■ **Entries provided**:
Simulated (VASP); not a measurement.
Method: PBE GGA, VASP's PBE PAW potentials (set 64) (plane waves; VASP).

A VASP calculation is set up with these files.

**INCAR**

■ **Work request**: Return the full data above, line for line.

■ **Reply**:
Simulated (VASP); not a measurement.
Method: PBE GGA, VASP's PBE PAW potentials (set 64) (plane waves; VASP).

A VASP calculation is set up with these files.

**INCAR**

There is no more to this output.